══ Supplied data
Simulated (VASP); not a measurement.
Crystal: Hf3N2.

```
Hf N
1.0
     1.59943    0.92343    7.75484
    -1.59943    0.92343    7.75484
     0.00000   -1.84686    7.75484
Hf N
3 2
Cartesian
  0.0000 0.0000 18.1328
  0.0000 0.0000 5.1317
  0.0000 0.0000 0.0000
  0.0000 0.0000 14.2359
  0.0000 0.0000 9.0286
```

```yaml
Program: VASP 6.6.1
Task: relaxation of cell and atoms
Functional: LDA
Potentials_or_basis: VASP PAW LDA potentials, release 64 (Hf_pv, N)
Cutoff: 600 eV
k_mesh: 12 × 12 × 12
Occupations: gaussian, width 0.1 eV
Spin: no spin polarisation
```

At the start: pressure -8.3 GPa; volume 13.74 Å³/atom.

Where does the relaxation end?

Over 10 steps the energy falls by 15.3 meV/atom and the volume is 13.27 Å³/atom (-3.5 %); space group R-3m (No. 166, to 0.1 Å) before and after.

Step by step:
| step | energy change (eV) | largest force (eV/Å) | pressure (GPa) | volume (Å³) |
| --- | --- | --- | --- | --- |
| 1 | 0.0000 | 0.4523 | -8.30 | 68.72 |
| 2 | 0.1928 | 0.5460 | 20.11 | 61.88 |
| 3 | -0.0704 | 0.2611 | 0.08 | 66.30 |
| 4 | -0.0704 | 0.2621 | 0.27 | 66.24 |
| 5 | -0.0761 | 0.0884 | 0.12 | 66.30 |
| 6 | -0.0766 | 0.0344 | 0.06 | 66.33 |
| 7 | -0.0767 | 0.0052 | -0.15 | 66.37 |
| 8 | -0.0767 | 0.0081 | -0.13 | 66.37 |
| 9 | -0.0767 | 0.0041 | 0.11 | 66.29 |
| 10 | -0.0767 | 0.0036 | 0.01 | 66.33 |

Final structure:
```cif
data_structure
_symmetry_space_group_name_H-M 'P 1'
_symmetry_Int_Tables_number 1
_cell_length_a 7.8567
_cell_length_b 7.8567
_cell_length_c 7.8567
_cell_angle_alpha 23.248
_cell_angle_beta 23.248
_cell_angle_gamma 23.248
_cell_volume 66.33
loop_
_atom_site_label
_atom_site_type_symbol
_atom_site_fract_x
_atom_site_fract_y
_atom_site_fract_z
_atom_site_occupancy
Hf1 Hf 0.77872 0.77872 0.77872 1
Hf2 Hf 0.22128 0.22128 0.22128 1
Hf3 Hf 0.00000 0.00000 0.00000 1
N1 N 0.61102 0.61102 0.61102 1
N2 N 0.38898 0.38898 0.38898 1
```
════

### Work request
The lines to return begin at the first line of the records and end at the line holding "Where does the relaxation end?"; please return them exactly, including both, and nothing beyond.

### Your solution
Simulated (VASP); not a measurement.
Crystal: Hf3N2.

```
Hf N
1.0
     1.59943    0.92343    7.75484
    -1.59943    0.92343    7.75484
     0.00000   -1.84686    7.75484
Hf N
3 2
Cartesian
  0.0000 0.0000 18.1328
  0.0000 0.0000 5.1317
  0.0000 0.0000 0.0000
  0.0000 0.0000 14.2359
  0.0000 0.0000 9.0286
```

```yaml
Program: VASP 6.6.1
Task: relaxation of cell and atoms
Functional: LDA
Potentials_or_basis: VASP PAW LDA potentials, release 64 (Hf_pv, N)
Cutoff: 600 eV
k_mesh: 12 × 12 × 12
Occupations: gaussian, width 0.1 eV
Spin: no spin polarisation
```

At the start: pressure -8.3 GPa; volume 13.74 Å³/atom.

Where does the relaxation end?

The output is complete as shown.